RECORD EXCERPTS:
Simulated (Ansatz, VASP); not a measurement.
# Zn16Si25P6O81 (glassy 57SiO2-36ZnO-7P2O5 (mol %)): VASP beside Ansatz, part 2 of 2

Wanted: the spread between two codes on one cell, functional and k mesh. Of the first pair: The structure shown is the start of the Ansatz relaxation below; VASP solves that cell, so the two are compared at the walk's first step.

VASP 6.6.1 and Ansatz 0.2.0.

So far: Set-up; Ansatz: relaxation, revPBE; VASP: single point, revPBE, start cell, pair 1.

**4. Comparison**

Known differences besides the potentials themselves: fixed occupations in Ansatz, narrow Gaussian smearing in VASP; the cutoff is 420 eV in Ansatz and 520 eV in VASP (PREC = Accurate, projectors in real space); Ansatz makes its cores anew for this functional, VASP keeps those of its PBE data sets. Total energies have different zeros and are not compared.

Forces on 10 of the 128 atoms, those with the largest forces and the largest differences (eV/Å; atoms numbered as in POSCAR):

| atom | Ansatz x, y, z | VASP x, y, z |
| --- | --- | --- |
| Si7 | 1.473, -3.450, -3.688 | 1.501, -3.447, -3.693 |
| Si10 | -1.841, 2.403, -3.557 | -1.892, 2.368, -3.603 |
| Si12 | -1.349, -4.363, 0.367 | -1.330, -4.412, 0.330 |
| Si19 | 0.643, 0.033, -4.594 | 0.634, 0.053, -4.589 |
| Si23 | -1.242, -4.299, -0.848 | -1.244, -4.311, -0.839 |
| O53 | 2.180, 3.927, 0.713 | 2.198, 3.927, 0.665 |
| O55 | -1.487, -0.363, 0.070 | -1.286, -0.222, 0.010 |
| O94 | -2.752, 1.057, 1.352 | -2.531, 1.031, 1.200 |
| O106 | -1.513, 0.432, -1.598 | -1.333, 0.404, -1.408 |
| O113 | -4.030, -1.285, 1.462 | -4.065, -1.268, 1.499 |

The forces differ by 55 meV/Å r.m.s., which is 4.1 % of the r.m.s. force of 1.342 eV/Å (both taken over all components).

ASSIGNED TASK: Retype, exactly as written, everything from the first line of the data above through the line containing "# Zn16Si25P6O81 (glassy". Nothing else should appear.

YOUR RESPONSE:
Simulated (Ansatz, VASP); not a measurement.
# Zn16Si25P6O81 (glassy 57SiO2-36ZnO-7P2O5 (mol %)): VASP beside Ansatz, part 2 of 2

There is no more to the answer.